====== Record set ======
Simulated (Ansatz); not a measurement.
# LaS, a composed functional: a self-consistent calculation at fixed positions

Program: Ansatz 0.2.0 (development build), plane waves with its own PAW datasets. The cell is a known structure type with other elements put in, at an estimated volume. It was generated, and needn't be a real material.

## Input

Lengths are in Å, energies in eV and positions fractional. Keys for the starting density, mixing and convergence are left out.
======

After reading the listing, copy all of it out exactly.

● Answer space
Simulated (Ansatz); not a measurement.
# LaS, a composed functional: a self-consistent calculation at fixed positions

Program: Ansatz 0.2.0 (development build), plane waves with its own PAW datasets. The cell is a known structure type with other elements put in, at an estimated volume. It was generated, and needn't be a real material.

## Input

Lengths are in Å, energies in eV and positions fractional. Keys for the starting density, mixing and convergence are left out.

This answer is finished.